◆ **Assigned task**:
Up to and including the line with "Problem. Estimate the wall time of this run.", return every line from the start of the entries below exactly.

◆ **Listed records**:
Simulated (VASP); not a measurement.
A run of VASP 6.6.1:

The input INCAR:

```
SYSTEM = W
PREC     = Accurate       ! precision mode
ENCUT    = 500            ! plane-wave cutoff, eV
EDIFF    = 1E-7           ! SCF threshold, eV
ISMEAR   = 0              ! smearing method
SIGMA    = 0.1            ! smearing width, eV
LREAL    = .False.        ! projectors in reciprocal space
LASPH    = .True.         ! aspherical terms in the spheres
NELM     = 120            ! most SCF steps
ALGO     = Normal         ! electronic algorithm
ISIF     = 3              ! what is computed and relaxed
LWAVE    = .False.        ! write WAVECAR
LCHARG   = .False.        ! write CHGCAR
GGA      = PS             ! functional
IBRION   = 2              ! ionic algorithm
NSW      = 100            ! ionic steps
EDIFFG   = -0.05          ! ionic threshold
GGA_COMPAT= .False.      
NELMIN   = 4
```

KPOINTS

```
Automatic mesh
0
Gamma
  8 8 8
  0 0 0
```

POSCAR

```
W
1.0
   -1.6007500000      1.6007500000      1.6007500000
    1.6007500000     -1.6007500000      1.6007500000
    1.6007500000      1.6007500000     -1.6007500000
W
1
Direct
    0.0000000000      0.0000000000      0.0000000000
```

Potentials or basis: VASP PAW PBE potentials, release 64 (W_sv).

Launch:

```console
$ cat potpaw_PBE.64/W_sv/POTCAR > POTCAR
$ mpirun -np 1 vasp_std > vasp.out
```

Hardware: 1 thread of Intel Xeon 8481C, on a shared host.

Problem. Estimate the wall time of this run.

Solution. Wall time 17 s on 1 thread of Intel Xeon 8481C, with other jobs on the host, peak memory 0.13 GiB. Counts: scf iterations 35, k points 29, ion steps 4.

◆ **Task answer**:
Simulated (VASP); not a measurement.
A run of VASP 6.6.1:

The input INCAR:

```
SYSTEM = W
PREC     = Accurate       ! precision mode
ENCUT    = 500            ! plane-wave cutoff, eV
EDIFF    = 1E-7           ! SCF threshold, eV
ISMEAR   = 0              ! smearing method
SIGMA    = 0.1            ! smearing width, eV
LREAL    = .False.        ! projectors in reciprocal space
LASPH    = .True.         ! aspherical terms in the spheres
NELM     = 120            ! most SCF steps
ALGO     = Normal         ! electronic algorithm
ISIF     = 3              ! what is computed and relaxed
LWAVE    = .False.        ! write WAVECAR
LCHARG   = .False.        ! write CHGCAR
GGA      = PS             ! functional
IBRION   = 2              ! ionic algorithm
NSW      = 100            ! ionic steps
EDIFFG   = -0.05          ! ionic threshold
GGA_COMPAT= .False.      
NELMIN   = 4
```

KPOINTS

```
Automatic mesh
0
Gamma
  8 8 8
  0 0 0
```

POSCAR

```
W
1.0
   -1.6007500000      1.6007500000      1.6007500000
    1.6007500000     -1.6007500000      1.6007500000
    1.6007500000      1.6007500000     -1.6007500000
W
1
Direct
    0.0000000000      0.0000000000      0.0000000000
```

Potentials or basis: VASP PAW PBE potentials, release 64 (W_sv).

Launch:

```console
$ cat potpaw_PBE.64/W_sv/POTCAR > POTCAR
$ mpirun -np 1 vasp_std > vasp.out
```

Hardware: 1 thread of Intel Xeon 8481C, on a shared host.

Problem. Estimate the wall time of this run.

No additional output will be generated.